◆ PROVIDED MATERIAL
>>

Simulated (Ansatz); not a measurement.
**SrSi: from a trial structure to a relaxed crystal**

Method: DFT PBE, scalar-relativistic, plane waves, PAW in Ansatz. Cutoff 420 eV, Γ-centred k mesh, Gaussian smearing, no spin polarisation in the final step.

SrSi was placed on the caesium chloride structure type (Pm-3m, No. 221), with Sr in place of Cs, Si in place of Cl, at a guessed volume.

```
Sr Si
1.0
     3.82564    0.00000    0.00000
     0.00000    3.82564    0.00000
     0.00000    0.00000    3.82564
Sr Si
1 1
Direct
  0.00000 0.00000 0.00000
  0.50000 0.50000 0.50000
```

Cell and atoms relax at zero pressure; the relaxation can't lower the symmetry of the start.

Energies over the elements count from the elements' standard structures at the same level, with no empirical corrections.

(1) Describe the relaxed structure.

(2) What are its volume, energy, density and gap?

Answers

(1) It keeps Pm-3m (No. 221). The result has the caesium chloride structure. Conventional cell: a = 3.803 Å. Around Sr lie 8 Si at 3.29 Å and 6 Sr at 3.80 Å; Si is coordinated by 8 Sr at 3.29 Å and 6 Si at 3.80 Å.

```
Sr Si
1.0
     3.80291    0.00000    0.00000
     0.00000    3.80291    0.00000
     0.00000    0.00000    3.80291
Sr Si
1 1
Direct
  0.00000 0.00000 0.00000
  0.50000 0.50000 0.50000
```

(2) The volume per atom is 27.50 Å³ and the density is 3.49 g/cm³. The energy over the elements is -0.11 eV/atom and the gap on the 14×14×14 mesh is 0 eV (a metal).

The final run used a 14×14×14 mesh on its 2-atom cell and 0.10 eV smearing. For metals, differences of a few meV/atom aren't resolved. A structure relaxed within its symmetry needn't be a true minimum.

<<

◆ ACTIVITY
Write out every line of the material exactly as it appears.

◆ EXPECTED ANSWER
Simulated (Ansatz); not a measurement.
**SrSi: from a trial structure to a relaxed crystal**

Method: DFT PBE, scalar-relativistic, plane waves, PAW in Ansatz. Cutoff 420 eV, Γ-centred k mesh, Gaussian smearing, no spin polarisation in the final step.

SrSi was placed on the caesium chloride structure type (Pm-3m, No. 221), with Sr in place of Cs, Si in place of Cl, at a guessed volume.

```
Sr Si
1.0
     3.82564    0.00000    0.00000
     0.00000    3.82564    0.00000
     0.00000    0.00000    3.82564
Sr Si
1 1
Direct
  0.00000 0.00000 0.00000
  0.50000 0.50000 0.50000
```

Cell and atoms relax at zero pressure; the relaxation can't lower the symmetry of the start.

Energies over the elements count from the elements' standard structures at the same level, with no empirical corrections.

(1) Describe the relaxed structure.

(2) What are its volume, energy, density and gap?

Answers

(1) It keeps Pm-3m (No. 221). The result has the caesium chloride structure. Conventional cell: a = 3.803 Å. Around Sr lie 8 Si at 3.29 Å and 6 Sr at 3.80 Å; Si is coordinated by 8 Sr at 3.29 Å and 6 Si at 3.80 Å.

```
Sr Si
1.0
     3.80291    0.00000    0.00000
     0.00000    3.80291    0.00000
     0.00000    0.00000    3.80291
Sr Si
1 1
Direct
  0.00000 0.00000 0.00000
  0.50000 0.50000 0.50000
```

(2) The volume per atom is 27.50 Å³ and the density is 3.49 g/cm³. The energy over the elements is -0.11 eV/atom and the gap on the 14×14×14 mesh is 0 eV (a metal).

The final run used a 14×14×14 mesh on its 2-atom cell and 0.10 eV smearing. For metals, differences of a few meV/atom aren't resolved. A structure relaxed within its symmetry needn't be a true minimum.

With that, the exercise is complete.